EXERCISE:
Only the lines from the start of the entries up to and including the line with "It takes space" should be written out, exactly as they stand.

DATA SUPPLIED:
----------------
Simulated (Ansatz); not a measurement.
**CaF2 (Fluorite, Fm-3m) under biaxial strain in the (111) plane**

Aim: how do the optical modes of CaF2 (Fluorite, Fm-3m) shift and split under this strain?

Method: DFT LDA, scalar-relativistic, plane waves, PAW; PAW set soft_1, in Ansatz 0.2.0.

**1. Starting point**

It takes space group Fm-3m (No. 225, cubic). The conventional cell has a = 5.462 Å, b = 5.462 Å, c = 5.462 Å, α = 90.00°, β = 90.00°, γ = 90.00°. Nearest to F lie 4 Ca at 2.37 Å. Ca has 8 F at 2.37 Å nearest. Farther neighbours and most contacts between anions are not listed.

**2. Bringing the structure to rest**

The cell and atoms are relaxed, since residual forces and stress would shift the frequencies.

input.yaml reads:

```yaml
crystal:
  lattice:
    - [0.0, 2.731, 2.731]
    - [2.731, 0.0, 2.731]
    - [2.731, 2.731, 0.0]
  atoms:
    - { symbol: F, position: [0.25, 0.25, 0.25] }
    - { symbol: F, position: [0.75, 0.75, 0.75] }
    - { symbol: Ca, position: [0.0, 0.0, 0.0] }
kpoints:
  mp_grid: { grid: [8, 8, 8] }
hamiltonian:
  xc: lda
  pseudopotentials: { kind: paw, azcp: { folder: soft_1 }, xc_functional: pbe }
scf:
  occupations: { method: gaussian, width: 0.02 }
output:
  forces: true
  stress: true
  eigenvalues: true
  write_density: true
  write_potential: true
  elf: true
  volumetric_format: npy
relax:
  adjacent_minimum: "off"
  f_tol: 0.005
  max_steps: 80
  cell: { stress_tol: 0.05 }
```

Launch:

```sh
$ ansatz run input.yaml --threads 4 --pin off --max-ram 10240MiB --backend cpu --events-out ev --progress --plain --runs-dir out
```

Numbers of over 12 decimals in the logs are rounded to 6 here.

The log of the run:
----------------

WRITTEN RESPONSE:
Simulated (Ansatz); not a measurement.
**CaF2 (Fluorite, Fm-3m) under biaxial strain in the (111) plane**

Aim: how do the optical modes of CaF2 (Fluorite, Fm-3m) shift and split under this strain?

Method: DFT LDA, scalar-relativistic, plane waves, PAW; PAW set soft_1, in Ansatz 0.2.0.

**1. Starting point**

It takes space group Fm-3m (No. 225, cubic). The conventional cell has a = 5.462 Å, b = 5.462 Å, c = 5.462 Å, α = 90.00°, β = 90.00°, γ = 90.00°. Nearest to F lie 4 Ca at 2.37 Å. Ca has 8 F at 2.37 Å nearest. Farther neighbours and most contacts between anions are not listed.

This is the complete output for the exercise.